## Requirement
Return the data below exactly, but only from the line containing "System: In (Pm-3m, 3 atoms in the cell)." through the line containing "The structure was", with both of those lines included.

## Entries supplied
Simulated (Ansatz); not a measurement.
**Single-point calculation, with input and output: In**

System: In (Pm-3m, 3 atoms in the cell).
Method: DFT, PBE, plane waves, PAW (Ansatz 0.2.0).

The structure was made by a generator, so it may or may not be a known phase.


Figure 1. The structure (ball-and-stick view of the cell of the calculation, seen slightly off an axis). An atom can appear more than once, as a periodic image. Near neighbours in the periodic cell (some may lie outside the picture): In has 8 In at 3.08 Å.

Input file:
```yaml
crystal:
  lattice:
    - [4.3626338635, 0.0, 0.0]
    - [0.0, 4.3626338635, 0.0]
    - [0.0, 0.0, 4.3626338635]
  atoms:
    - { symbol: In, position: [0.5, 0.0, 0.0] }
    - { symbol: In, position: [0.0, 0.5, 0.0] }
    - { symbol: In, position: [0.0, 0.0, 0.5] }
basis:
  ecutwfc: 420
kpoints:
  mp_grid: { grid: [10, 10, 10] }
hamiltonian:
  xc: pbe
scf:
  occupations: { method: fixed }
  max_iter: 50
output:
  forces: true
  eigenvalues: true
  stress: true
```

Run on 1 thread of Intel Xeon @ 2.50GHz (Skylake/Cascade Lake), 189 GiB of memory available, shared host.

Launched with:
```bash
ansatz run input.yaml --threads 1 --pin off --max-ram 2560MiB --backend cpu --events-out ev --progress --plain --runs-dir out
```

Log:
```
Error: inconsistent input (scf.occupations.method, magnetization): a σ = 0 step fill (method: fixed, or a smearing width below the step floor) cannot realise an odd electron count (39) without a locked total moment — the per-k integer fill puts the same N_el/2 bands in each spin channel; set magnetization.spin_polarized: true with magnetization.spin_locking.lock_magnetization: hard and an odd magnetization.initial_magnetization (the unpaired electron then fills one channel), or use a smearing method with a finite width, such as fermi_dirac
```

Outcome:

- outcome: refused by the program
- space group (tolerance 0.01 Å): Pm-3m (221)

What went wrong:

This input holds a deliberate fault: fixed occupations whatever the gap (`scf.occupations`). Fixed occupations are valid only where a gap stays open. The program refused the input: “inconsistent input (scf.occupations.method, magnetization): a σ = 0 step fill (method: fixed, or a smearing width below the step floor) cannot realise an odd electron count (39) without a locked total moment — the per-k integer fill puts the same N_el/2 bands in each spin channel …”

## Written solution
System: In (Pm-3m, 3 atoms in the cell).
Method: DFT, PBE, plane waves, PAW (Ansatz 0.2.0).

The structure was made by a generator, so it may or may not be a known phase.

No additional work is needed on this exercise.